**Activity:** Exactly as they appear, restate the lines of the material, from the first through the one containing "Levels at points".

==================================================

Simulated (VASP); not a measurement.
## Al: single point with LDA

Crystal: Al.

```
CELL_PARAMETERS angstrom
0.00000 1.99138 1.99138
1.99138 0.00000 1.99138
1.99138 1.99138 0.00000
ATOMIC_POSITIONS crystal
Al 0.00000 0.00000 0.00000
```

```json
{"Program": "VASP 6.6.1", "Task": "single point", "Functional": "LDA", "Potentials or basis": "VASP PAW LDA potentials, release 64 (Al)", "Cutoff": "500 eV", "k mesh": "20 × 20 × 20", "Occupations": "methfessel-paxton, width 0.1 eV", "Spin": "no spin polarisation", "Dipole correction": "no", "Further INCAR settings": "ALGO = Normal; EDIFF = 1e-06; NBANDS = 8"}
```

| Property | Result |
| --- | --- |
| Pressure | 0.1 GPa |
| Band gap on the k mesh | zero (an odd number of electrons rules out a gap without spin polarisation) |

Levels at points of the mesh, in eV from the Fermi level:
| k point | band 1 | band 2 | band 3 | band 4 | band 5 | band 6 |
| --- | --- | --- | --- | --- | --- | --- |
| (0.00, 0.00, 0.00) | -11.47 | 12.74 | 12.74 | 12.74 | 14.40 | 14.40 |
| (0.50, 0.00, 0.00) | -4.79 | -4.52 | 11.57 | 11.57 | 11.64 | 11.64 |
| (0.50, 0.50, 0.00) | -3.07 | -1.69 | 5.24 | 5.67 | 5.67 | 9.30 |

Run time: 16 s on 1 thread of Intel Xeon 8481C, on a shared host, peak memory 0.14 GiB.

==================================================

**Answer area:**
Simulated (VASP); not a measurement.
## Al: single point with LDA

Crystal: Al.

```
CELL_PARAMETERS angstrom
0.00000 1.99138 1.99138
1.99138 0.00000 1.99138
1.99138 1.99138 0.00000
ATOMIC_POSITIONS crystal
Al 0.00000 0.00000 0.00000
```

```json
{"Program": "VASP 6.6.1", "Task": "single point", "Functional": "LDA", "Potentials or basis": "VASP PAW LDA potentials, release 64 (Al)", "Cutoff": "500 eV", "k mesh": "20 × 20 × 20", "Occupations": "methfessel-paxton, width 0.1 eV", "Spin": "no spin polarisation", "Dipole correction": "no", "Further INCAR settings": "ALGO = Normal; EDIFF = 1e-06; NBANDS = 8"}
```

| Property | Result |
| --- | --- |
| Pressure | 0.1 GPa |
| Band gap on the k mesh | zero (an odd number of electrons rules out a gap without spin polarisation) |

Levels at points of the mesh, in eV from the Fermi level:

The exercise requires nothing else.